> **ACTIVITY**:
Write out again, exactly, the lines below starting at the one with "no spin polarisation" and ending at the one with "Question: Where does the relaxation end?".

> **DATA TO EXAMINE**:
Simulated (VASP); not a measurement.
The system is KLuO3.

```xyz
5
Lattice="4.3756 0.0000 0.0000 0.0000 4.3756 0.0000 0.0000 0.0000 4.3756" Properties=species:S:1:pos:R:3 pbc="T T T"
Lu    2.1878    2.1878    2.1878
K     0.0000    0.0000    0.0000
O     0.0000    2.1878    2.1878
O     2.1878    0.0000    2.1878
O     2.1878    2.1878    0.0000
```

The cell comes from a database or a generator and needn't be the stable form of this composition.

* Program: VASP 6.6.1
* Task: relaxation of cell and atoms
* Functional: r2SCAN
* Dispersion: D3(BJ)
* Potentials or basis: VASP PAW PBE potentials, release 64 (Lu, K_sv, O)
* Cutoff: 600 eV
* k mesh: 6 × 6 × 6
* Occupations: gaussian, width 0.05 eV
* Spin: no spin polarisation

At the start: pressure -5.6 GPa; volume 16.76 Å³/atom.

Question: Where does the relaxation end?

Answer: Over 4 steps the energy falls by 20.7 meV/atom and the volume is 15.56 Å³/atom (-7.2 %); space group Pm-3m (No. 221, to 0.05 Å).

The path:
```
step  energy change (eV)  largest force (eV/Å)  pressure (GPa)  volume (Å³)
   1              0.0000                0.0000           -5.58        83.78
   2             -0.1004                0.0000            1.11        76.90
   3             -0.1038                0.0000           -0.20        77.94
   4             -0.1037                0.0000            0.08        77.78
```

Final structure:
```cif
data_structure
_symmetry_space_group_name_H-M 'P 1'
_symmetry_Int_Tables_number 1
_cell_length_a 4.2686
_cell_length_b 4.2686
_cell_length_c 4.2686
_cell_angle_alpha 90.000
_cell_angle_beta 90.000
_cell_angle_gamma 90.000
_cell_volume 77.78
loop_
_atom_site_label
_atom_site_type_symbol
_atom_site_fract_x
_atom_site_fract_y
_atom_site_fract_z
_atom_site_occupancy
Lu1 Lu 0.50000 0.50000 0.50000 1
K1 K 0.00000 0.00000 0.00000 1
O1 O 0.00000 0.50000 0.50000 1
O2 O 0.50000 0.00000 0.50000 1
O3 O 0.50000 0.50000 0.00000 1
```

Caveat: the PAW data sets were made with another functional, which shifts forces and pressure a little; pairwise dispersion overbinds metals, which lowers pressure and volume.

> **ANSWER BOX**:
* Spin: no spin polarisation

At the start: pressure -5.6 GPa; volume 16.76 Å³/atom.

Question: Where does the relaxation end?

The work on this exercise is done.